- [Dataset records]
=== Begin Enclosure ===

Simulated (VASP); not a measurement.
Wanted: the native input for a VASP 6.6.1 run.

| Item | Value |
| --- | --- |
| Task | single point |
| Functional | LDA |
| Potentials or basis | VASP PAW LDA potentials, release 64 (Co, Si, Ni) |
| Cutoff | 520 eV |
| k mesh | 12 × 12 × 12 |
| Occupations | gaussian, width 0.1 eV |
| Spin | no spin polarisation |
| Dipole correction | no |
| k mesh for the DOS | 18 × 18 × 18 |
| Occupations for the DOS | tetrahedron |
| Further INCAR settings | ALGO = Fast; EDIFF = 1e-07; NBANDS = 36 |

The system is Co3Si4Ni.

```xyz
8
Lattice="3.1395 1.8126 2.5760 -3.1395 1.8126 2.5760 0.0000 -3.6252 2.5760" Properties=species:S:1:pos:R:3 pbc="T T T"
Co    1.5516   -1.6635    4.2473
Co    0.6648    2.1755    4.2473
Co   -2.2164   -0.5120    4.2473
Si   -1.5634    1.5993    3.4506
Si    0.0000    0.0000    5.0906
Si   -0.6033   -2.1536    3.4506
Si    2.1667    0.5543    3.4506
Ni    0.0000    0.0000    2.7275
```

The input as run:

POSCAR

=== End Enclosure ===

From the first line of the records to the line containing "The input as", inclusive, transcribe everything exactly and leave out the rest.

- [Result]
Simulated (VASP); not a measurement.
Wanted: the native input for a VASP 6.6.1 run.

| Item | Value |
| --- | --- |
| Task | single point |
| Functional | LDA |
| Potentials or basis | VASP PAW LDA potentials, release 64 (Co, Si, Ni) |
| Cutoff | 520 eV |
| k mesh | 12 × 12 × 12 |
| Occupations | gaussian, width 0.1 eV |
| Spin | no spin polarisation |
| Dipole correction | no |
| k mesh for the DOS | 18 × 18 × 18 |
| Occupations for the DOS | tetrahedron |
| Further INCAR settings | ALGO = Fast; EDIFF = 1e-07; NBANDS = 36 |

The system is Co3Si4Ni.

```xyz
8
Lattice="3.1395 1.8126 2.5760 -3.1395 1.8126 2.5760 0.0000 -3.6252 2.5760" Properties=species:S:1:pos:R:3 pbc="T T T"
Co    1.5516   -1.6635    4.2473
Co    0.6648    2.1755    4.2473
Co   -2.2164   -0.5120    4.2473
Si   -1.5634    1.5993    3.4506
Si    0.0000    0.0000    5.0906
Si   -0.6033   -2.1536    3.4506
Si    2.1667    0.5543    3.4506
Ni    0.0000    0.0000    2.7275
```

The input as run:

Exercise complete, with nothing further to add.